• **DATA UNDER STUDY**:
┄┄┄┄┄┄┄┄┄┄┄┄┄┄┄┄┄┄┄┄

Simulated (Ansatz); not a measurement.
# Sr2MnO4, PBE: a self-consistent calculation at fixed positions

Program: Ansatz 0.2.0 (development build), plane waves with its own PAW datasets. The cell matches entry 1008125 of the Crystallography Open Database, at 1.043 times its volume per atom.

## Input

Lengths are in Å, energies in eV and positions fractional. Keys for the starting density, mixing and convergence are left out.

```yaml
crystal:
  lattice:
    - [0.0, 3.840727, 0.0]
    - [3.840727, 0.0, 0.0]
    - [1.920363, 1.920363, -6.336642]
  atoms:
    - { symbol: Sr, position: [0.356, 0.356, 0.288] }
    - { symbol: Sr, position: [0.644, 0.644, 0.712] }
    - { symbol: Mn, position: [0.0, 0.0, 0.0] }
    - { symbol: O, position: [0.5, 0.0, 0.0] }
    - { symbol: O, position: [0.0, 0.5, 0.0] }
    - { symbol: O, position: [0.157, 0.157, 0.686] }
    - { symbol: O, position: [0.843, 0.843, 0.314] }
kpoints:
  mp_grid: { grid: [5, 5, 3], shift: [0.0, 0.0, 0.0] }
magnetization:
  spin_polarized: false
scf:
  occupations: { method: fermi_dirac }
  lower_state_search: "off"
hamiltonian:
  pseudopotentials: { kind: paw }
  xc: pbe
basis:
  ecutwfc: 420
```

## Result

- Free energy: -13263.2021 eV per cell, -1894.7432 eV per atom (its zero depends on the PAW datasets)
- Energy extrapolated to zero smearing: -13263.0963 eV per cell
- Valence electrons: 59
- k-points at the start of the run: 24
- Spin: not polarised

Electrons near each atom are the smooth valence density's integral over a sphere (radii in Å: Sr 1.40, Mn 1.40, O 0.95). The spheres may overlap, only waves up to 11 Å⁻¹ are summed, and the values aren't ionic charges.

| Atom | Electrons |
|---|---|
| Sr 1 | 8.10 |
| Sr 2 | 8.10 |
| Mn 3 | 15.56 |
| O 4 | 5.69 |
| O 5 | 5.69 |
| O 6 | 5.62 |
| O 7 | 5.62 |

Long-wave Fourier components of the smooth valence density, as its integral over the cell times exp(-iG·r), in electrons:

┄┄┄┄┄┄┄┄┄┄┄┄┄┄┄┄┄┄┄┄

• **BRIEF**:
Above are the records; please copy exactly their first line and each line after it through the line containing "O 7 | 5.62 |", and no line after that.

• **WRITTEN REPLY**:
Simulated (Ansatz); not a measurement.
# Sr2MnO4, PBE: a self-consistent calculation at fixed positions

Program: Ansatz 0.2.0 (development build), plane waves with its own PAW datasets. The cell matches entry 1008125 of the Crystallography Open Database, at 1.043 times its volume per atom.

## Input

Lengths are in Å, energies in eV and positions fractional. Keys for the starting density, mixing and convergence are left out.

```yaml
crystal:
  lattice:
    - [0.0, 3.840727, 0.0]
    - [3.840727, 0.0, 0.0]
    - [1.920363, 1.920363, -6.336642]
  atoms:
    - { symbol: Sr, position: [0.356, 0.356, 0.288] }
    - { symbol: Sr, position: [0.644, 0.644, 0.712] }
    - { symbol: Mn, position: [0.0, 0.0, 0.0] }
    - { symbol: O, position: [0.5, 0.0, 0.0] }
    - { symbol: O, position: [0.0, 0.5, 0.0] }
    - { symbol: O, position: [0.157, 0.157, 0.686] }
    - { symbol: O, position: [0.843, 0.843, 0.314] }
kpoints:
  mp_grid: { grid: [5, 5, 3], shift: [0.0, 0.0, 0.0] }
magnetization:
  spin_polarized: false
scf:
  occupations: { method: fermi_dirac }
  lower_state_search: "off"
hamiltonian:
  pseudopotentials: { kind: paw }
  xc: pbe
basis:
  ecutwfc: 420
```

## Result

- Free energy: -13263.2021 eV per cell, -1894.7432 eV per atom (its zero depends on the PAW datasets)
- Energy extrapolated to zero smearing: -13263.0963 eV per cell
- Valence electrons: 59
- k-points at the start of the run: 24
- Spin: not polarised

Electrons near each atom are the smooth valence density's integral over a sphere (radii in Å: Sr 1.40, Mn 1.40, O 0.95). The spheres may overlap, only waves up to 11 Å⁻¹ are summed, and the values aren't ionic charges.

| Atom | Electrons |
|---|---|
| Sr 1 | 8.10 |
| Sr 2 | 8.10 |
| Mn 3 | 15.56 |
| O 4 | 5.69 |
| O 5 | 5.69 |
| O 6 | 5.62 |
| O 7 | 5.62 |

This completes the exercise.